* [Listed records]:
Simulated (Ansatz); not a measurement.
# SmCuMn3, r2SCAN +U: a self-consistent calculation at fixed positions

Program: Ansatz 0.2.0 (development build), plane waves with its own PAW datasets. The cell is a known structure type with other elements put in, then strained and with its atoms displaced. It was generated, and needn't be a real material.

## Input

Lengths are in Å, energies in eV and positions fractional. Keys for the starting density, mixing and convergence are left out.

* [Work request]:
Write out the whole listing exactly.

* [Response area]:
Simulated (Ansatz); not a measurement.
# SmCuMn3, r2SCAN +U: a self-consistent calculation at fixed positions

Program: Ansatz 0.2.0 (development build), plane waves with its own PAW datasets. The cell is a known structure type with other elements put in, then strained and with its atoms displaced. It was generated, and needn't be a real material.

## Input

Lengths are in Å, energies in eV and positions fractional. Keys for the starting density, mixing and convergence are left out.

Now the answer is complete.